━━━

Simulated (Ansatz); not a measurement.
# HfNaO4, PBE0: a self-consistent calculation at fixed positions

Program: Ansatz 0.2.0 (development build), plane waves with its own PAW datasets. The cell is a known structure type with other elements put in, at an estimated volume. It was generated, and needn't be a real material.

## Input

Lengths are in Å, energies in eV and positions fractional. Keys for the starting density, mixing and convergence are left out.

━━━

Repeat the data exactly. Omit nothing.

### YOUR SOLUTION
Simulated (Ansatz); not a measurement.
# HfNaO4, PBE0: a self-consistent calculation at fixed positions

Program: Ansatz 0.2.0 (development build), plane waves with its own PAW datasets. The cell is a known structure type with other elements put in, at an estimated volume. It was generated, and needn't be a real material.

## Input

Lengths are in Å, energies in eV and positions fractional. Keys for the starting density, mixing and convergence are left out.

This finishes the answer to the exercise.